■ ENTRIES SUPPLIED
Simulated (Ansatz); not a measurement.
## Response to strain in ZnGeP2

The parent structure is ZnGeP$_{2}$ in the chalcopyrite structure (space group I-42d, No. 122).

■ WORK TASK
Set down every line of the listing above again, exactly as given.

■ ANSWER SPACE
Simulated (Ansatz); not a measurement.
## Response to strain in ZnGeP2

The parent structure is ZnGeP$_{2}$ in the chalcopyrite structure (space group I-42d, No. 122).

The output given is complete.